Work task >>
Please write out all of the entries exactly as they appear.

Extracted information >>
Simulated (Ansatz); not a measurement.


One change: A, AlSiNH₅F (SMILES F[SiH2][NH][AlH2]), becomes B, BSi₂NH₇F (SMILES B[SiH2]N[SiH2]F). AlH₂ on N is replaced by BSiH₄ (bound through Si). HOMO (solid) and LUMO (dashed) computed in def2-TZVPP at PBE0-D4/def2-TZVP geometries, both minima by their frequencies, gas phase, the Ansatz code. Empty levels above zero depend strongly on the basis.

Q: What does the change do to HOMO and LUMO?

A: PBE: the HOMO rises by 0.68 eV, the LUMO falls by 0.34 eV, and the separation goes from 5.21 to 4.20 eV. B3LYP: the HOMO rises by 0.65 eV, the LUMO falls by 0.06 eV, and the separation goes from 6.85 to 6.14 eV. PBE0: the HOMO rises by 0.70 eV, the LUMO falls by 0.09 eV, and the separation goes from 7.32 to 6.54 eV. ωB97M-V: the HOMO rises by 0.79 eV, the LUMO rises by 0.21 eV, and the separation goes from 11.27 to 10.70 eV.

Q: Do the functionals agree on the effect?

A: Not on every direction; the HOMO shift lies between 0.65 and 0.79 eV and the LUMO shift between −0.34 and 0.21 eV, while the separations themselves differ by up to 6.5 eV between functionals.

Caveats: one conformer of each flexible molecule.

Response area >>
Simulated (Ansatz); not a measurement.


One change: A, AlSiNH₅F (SMILES F[SiH2][NH][AlH2]), becomes B, BSi₂NH₇F (SMILES B[SiH2]N[SiH2]F). AlH₂ on N is replaced by BSiH₄ (bound through Si). HOMO (solid) and LUMO (dashed) computed in def2-TZVPP at PBE0-D4/def2-TZVP geometries, both minima by their frequencies, gas phase, the Ansatz code. Empty levels above zero depend strongly on the basis.

Q: What does the change do to HOMO and LUMO?

A: PBE: the HOMO rises by 0.68 eV, the LUMO falls by 0.34 eV, and the separation goes from 5.21 to 4.20 eV. B3LYP: the HOMO rises by 0.65 eV, the LUMO falls by 0.06 eV, and the separation goes from 6.85 to 6.14 eV. PBE0: the HOMO rises by 0.70 eV, the LUMO falls by 0.09 eV, and the separation goes from 7.32 to 6.54 eV. ωB97M-V: the HOMO rises by 0.79 eV, the LUMO rises by 0.21 eV, and the separation goes from 11.27 to 10.70 eV.

Q: Do the functionals agree on the effect?

A: Not on every direction; the HOMO shift lies between 0.65 and 0.79 eV and the LUMO shift between −0.34 and 0.21 eV, while the separations themselves differ by up to 6.5 eV between functionals.

Caveats: one conformer of each flexible molecule.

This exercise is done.